Assigned task ->
Please repeat the listing exactly, starting at its first line and stopping after the line that contains "Level: CAM-B3LYP/def2-SVPD in".

^^^^

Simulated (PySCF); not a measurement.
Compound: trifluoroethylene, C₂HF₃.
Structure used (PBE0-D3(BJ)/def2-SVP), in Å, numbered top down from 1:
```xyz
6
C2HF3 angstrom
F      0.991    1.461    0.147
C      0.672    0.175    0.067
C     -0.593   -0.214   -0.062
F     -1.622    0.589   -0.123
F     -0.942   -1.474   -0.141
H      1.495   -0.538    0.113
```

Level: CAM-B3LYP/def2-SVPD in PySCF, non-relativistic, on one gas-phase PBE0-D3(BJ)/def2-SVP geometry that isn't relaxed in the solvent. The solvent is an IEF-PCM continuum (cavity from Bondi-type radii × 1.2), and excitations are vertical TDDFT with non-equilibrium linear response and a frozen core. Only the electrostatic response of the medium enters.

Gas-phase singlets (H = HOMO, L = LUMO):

^^^^

Exercise output ->
Simulated (PySCF); not a measurement.
Compound: trifluoroethylene, C₂HF₃.
Structure used (PBE0-D3(BJ)/def2-SVP), in Å, numbered top down from 1:
```xyz
6
C2HF3 angstrom
F      0.991    1.461    0.147
C      0.672    0.175    0.067
C     -0.593   -0.214   -0.062
F     -1.622    0.589   -0.123
F     -0.942   -1.474   -0.141
H      1.495   -0.538    0.113
```

Level: CAM-B3LYP/def2-SVPD in PySCF, non-relativistic, on one gas-phase PBE0-D3(BJ)/def2-SVP geometry that isn't relaxed in the solvent. The solvent is an IEF-PCM continuum (cavity from Bondi-type radii × 1.2), and excitations are vertical TDDFT with non-equilibrium linear response and a frozen core. Only the electrostatic response of the medium enters.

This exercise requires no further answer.